# Dataset entries
------------------------------------

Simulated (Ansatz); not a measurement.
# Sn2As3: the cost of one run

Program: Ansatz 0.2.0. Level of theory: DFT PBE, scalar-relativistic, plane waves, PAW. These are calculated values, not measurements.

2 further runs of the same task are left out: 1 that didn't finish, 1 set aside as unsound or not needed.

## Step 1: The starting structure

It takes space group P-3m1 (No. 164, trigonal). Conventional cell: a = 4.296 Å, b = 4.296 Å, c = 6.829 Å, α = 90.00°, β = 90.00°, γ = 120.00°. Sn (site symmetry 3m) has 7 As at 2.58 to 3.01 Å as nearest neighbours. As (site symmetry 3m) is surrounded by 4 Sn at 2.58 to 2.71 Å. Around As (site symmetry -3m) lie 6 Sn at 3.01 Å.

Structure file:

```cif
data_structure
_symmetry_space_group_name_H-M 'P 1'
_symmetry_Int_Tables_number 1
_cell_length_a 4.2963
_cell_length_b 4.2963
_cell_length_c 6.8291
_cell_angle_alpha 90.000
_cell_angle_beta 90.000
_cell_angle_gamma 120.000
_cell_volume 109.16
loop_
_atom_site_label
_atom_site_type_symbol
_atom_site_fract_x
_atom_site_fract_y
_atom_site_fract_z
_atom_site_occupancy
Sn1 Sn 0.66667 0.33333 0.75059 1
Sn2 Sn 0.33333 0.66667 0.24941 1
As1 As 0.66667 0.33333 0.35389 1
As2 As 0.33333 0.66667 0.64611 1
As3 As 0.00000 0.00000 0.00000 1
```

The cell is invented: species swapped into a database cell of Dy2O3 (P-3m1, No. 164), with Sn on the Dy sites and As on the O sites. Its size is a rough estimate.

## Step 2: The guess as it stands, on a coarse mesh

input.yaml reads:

------------------------------------

Only the lines from the first line of the records through the line with "2 further runs" should be reproduced, exactly and with nothing added.

Simulated (Ansatz); not a measurement.
# Sn2As3: the cost of one run

Program: Ansatz 0.2.0. Level of theory: DFT PBE, scalar-relativistic, plane waves, PAW. These are calculated values, not measurements.

2 further runs of the same task are left out: 1 that didn't finish, 1 set aside as unsound or not needed.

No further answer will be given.